- Supplied data -
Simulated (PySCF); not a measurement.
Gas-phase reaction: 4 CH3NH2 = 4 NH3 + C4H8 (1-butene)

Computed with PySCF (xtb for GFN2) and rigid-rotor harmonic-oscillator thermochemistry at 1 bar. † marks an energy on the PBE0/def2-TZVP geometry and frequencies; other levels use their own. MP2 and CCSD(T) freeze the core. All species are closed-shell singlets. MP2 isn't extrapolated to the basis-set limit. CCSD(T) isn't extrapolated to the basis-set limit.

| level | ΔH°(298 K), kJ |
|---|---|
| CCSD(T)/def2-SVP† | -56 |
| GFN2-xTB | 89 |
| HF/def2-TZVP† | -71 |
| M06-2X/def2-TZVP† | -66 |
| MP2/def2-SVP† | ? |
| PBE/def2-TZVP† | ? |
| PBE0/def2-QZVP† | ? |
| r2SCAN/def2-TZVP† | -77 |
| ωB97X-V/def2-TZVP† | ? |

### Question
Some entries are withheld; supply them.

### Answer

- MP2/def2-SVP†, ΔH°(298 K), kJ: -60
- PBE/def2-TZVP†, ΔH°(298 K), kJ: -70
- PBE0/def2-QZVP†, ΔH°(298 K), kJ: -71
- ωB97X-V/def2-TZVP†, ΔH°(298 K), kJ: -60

- Work order -
Using the listing above, write every line out again exactly.

- Reply -
Simulated (PySCF); not a measurement.
Gas-phase reaction: 4 CH3NH2 = 4 NH3 + C4H8 (1-butene)

Computed with PySCF (xtb for GFN2) and rigid-rotor harmonic-oscillator thermochemistry at 1 bar. † marks an energy on the PBE0/def2-TZVP geometry and frequencies; other levels use their own. MP2 and CCSD(T) freeze the core. All species are closed-shell singlets. MP2 isn't extrapolated to the basis-set limit. CCSD(T) isn't extrapolated to the basis-set limit.

| level | ΔH°(298 K), kJ |
|---|---|
| CCSD(T)/def2-SVP† | -56 |
| GFN2-xTB | 89 |
| HF/def2-TZVP† | -71 |
| M06-2X/def2-TZVP† | -66 |
| MP2/def2-SVP† | ? |
| PBE/def2-TZVP† | ? |
| PBE0/def2-QZVP† | ? |
| r2SCAN/def2-TZVP† | -77 |
| ωB97X-V/def2-TZVP† | ? |

### Question
Some entries are withheld; supply them.

### Answer

- MP2/def2-SVP†, ΔH°(298 K), kJ: -60
- PBE/def2-TZVP†, ΔH°(298 K), kJ: -70
- PBE0/def2-QZVP†, ΔH°(298 K), kJ: -71
- ωB97X-V/def2-TZVP†, ΔH°(298 K), kJ: -60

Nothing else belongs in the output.